Work item
In the listing below, find the line holding "Ag. Valence charge" and the line holding "from the curves?**". Write out those two lines and all lines between, exactly, and nothing more.

Dataset content
──────────────────────────────

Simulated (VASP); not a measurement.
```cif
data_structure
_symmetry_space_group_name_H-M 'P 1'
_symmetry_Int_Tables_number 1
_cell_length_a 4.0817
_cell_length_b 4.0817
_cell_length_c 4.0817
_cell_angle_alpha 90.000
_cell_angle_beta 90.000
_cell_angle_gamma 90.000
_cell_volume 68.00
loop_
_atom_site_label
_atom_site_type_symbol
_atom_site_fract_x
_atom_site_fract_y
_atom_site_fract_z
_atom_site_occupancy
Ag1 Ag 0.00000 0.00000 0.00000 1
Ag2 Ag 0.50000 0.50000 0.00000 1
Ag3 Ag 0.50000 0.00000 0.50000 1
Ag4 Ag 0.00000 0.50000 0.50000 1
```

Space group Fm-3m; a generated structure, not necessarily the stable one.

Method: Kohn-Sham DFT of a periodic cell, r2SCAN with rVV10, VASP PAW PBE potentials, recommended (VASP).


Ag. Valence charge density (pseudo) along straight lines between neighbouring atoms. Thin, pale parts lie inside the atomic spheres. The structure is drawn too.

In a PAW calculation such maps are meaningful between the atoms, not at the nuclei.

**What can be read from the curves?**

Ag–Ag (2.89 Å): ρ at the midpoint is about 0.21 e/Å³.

──────────────────────────────

Written solution
Ag. Valence charge density (pseudo) along straight lines between neighbouring atoms. Thin, pale parts lie inside the atomic spheres. The structure is drawn too.

In a PAW calculation such maps are meaningful between the atoms, not at the nuclei.

**What can be read from the curves?**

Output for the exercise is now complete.